Start of PROVIDED INFORMATION

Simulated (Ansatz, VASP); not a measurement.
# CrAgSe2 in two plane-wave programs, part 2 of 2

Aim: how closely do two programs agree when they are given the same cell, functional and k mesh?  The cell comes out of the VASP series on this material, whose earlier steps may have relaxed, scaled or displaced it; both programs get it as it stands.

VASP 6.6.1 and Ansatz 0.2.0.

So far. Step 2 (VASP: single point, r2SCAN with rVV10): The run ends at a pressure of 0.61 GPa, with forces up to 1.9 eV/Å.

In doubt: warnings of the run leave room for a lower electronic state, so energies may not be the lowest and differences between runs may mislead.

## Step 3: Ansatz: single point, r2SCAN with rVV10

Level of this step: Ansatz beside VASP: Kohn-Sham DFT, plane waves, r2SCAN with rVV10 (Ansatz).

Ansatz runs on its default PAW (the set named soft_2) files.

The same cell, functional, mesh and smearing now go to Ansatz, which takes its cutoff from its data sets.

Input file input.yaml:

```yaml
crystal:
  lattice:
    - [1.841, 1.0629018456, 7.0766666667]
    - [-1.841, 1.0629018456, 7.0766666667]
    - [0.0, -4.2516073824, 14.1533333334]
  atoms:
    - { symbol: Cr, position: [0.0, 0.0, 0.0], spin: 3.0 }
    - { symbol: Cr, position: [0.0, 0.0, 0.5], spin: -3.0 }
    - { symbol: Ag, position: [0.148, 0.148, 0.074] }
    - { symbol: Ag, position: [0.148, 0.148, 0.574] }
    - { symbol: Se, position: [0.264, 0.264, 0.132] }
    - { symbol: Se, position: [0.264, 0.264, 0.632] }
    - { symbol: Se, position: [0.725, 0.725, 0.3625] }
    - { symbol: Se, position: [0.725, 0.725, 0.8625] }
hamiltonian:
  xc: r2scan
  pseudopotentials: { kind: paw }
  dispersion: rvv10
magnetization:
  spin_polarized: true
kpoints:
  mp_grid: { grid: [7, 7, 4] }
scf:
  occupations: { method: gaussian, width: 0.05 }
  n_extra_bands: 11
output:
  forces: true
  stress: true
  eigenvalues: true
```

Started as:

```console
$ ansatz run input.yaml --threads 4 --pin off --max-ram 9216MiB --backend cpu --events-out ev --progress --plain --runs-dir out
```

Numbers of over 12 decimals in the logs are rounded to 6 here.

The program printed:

End of PROVIDED INFORMATION

WORK ITEM>
Take the lines from the first line of the listing to the line containing "Level of this". Please print them exactly, ends included, with nothing else.

YOUR RESPONSE>
Simulated (Ansatz, VASP); not a measurement.
# CrAgSe2 in two plane-wave programs, part 2 of 2

Aim: how closely do two programs agree when they are given the same cell, functional and k mesh?  The cell comes out of the VASP series on this material, whose earlier steps may have relaxed, scaled or displaced it; both programs get it as it stands.

VASP 6.6.1 and Ansatz 0.2.0.

So far. Step 2 (VASP: single point, r2SCAN with rVV10): The run ends at a pressure of 0.61 GPa, with forces up to 1.9 eV/Å.

In doubt: warnings of the run leave room for a lower electronic state, so energies may not be the lowest and differences between runs may mislead.

## Step 3: Ansatz: single point, r2SCAN with rVV10

Level of this step: Ansatz beside VASP: Kohn-Sham DFT, plane waves, r2SCAN with rVV10 (Ansatz).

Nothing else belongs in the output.